══ Information shown

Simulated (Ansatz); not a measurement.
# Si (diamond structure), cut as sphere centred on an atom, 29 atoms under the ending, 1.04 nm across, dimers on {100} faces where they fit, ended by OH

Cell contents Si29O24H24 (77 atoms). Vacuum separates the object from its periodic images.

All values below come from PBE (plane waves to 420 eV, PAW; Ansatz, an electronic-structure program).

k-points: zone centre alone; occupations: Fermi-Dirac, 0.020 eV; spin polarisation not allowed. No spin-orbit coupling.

════

Assigned task:
Print out the whole of the material exactly, line for line.

Result:
Simulated (Ansatz); not a measurement.
# Si (diamond structure), cut as sphere centred on an atom, 29 atoms under the ending, 1.04 nm across, dimers on {100} faces where they fit, ended by OH

Cell contents Si29O24H24 (77 atoms). Vacuum separates the object from its periodic images.

All values below come from PBE (plane waves to 420 eV, PAW; Ansatz, an electronic-structure program).

k-points: zone centre alone; occupations: Fermi-Dirac, 0.020 eV; spin polarisation not allowed. No spin-orbit coupling.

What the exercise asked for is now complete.